- _Entries shown_
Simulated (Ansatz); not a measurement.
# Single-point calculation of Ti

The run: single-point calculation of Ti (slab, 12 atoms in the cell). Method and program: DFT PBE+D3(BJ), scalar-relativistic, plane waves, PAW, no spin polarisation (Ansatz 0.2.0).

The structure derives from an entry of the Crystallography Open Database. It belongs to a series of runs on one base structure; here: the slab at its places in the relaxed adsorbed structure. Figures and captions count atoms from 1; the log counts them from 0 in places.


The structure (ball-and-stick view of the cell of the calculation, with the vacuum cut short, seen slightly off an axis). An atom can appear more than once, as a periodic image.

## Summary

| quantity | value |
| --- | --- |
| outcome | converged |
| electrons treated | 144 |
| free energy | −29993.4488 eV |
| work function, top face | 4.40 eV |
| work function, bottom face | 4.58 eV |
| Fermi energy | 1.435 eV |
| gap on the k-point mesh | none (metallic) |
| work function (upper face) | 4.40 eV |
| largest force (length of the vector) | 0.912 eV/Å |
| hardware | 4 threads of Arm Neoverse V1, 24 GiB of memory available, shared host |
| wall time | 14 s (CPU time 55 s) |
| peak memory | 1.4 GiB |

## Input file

- _Activity_
Please print the material above exactly as it appears, from its first line through the line containing "outcome | converged |", inclusive, and stop there.

- _Answer area_
Simulated (Ansatz); not a measurement.
# Single-point calculation of Ti

The run: single-point calculation of Ti (slab, 12 atoms in the cell). Method and program: DFT PBE+D3(BJ), scalar-relativistic, plane waves, PAW, no spin polarisation (Ansatz 0.2.0).

The structure derives from an entry of the Crystallography Open Database. It belongs to a series of runs on one base structure; here: the slab at its places in the relaxed adsorbed structure. Figures and captions count atoms from 1; the log counts them from 0 in places.


The structure (ball-and-stick view of the cell of the calculation, with the vacuum cut short, seen slightly off an axis). An atom can appear more than once, as a periodic image.

## Summary

| quantity | value |
| --- | --- |
| outcome | converged |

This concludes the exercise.